** Work instruction **
Copy, word for word, each line of the data below from the first through the line containing "### Bands by", and stop there.

# # #

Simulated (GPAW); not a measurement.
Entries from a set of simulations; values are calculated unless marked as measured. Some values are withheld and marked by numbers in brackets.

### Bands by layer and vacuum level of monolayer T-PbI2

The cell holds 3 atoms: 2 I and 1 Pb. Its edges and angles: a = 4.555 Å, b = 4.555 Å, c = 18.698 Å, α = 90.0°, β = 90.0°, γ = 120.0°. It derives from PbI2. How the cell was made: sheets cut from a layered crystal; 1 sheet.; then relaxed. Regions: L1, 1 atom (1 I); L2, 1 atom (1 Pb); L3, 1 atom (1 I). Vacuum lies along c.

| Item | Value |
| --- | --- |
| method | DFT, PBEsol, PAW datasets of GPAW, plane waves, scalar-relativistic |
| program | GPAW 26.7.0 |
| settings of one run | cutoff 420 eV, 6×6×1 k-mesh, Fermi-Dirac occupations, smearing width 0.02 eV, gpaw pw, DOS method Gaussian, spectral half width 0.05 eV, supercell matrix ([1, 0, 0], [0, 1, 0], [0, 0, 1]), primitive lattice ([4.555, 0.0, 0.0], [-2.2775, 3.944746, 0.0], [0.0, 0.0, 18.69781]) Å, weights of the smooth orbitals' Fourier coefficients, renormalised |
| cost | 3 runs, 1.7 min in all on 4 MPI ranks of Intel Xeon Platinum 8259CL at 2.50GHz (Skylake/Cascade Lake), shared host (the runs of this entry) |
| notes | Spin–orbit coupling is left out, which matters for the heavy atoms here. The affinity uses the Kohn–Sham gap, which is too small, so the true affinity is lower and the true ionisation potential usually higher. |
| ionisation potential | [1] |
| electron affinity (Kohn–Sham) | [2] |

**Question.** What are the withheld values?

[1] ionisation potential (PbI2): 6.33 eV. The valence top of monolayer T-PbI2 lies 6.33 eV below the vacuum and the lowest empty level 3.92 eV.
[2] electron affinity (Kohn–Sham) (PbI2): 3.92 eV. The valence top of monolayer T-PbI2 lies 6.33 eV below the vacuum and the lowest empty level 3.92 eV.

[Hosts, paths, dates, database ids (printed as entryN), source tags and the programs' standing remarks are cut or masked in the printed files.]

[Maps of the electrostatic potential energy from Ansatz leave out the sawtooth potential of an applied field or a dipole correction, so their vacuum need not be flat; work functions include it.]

# # #

** Your solution **
Simulated (GPAW); not a measurement.
Entries from a set of simulations; values are calculated unless marked as measured. Some values are withheld and marked by numbers in brackets.

### Bands by layer and vacuum level of monolayer T-PbI2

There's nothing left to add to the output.